Material shown:
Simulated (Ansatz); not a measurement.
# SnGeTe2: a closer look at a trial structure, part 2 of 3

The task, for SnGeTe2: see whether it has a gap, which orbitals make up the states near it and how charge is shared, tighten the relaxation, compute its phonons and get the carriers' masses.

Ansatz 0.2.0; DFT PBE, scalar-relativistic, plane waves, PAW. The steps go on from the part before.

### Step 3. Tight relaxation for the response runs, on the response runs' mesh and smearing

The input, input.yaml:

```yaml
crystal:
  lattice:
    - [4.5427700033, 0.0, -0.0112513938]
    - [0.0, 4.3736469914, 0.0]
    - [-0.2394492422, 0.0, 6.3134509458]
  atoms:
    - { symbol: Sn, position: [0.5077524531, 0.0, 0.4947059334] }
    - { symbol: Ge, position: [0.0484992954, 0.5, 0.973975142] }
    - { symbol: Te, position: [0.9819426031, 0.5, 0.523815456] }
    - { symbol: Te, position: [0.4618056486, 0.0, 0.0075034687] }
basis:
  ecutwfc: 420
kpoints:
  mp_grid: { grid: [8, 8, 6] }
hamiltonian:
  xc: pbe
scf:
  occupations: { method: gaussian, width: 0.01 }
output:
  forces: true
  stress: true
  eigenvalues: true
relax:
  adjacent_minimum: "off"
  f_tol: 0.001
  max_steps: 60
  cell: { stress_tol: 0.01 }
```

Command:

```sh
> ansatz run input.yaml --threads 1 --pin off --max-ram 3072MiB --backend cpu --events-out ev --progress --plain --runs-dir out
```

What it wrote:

Activity:
"The task, for" marks the last line to print; print everything from the first line of the data through that line, unchanged, and nothing more.

Exercise output:
Simulated (Ansatz); not a measurement.
# SnGeTe2: a closer look at a trial structure, part 2 of 3

The task, for SnGeTe2: see whether it has a gap, which orbitals make up the states near it and how charge is shared, tighten the relaxation, compute its phonons and get the carriers' masses.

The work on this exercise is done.